__Exercise__.
Set out exactly, line by line, the stretch of data below that begins at the line containing "The reference is" and ends at the line containing "PBE's shortest interatomic", with both ends kept.

__Material supplied__.
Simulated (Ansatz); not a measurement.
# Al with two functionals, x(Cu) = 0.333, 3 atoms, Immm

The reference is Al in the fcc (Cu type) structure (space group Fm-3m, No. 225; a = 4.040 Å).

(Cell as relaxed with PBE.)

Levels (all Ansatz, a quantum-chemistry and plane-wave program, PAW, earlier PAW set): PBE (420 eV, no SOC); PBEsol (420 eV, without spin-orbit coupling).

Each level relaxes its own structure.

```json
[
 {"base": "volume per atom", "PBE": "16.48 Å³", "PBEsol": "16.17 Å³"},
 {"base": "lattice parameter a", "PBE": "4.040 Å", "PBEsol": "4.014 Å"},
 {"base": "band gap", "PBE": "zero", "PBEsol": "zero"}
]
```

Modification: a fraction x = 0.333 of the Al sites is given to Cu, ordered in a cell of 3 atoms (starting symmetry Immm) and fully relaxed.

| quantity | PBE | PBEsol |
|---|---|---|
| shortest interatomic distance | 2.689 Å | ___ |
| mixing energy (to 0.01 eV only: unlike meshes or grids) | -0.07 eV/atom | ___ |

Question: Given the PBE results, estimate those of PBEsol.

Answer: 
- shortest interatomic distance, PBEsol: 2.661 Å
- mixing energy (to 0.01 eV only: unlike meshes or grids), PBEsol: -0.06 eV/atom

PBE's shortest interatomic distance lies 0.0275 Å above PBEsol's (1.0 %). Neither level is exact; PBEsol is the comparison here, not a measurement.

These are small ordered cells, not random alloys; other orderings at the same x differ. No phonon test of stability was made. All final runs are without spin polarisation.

__Response__.
The reference is Al in the fcc (Cu type) structure (space group Fm-3m, No. 225; a = 4.040 Å).

(Cell as relaxed with PBE.)

Levels (all Ansatz, a quantum-chemistry and plane-wave program, PAW, earlier PAW set): PBE (420 eV, no SOC); PBEsol (420 eV, without spin-orbit coupling).

Each level relaxes its own structure.

```json
[
 {"base": "volume per atom", "PBE": "16.48 Å³", "PBEsol": "16.17 Å³"},
 {"base": "lattice parameter a", "PBE": "4.040 Å", "PBEsol": "4.014 Å"},
 {"base": "band gap", "PBE": "zero", "PBEsol": "zero"}
]
```

Modification: a fraction x = 0.333 of the Al sites is given to Cu, ordered in a cell of 3 atoms (starting symmetry Immm) and fully relaxed.

| quantity | PBE | PBEsol |
|---|---|---|
| shortest interatomic distance | 2.689 Å | ___ |
| mixing energy (to 0.01 eV only: unlike meshes or grids) | -0.07 eV/atom | ___ |

Question: Given the PBE results, estimate those of PBEsol.

Answer: 
- shortest interatomic distance, PBEsol: 2.661 Å
- mixing energy (to 0.01 eV only: unlike meshes or grids), PBEsol: -0.06 eV/atom

PBE's shortest interatomic distance lies 0.0275 Å above PBEsol's (1.0 %). Neither level is exact; PBEsol is the comparison here, not a measurement.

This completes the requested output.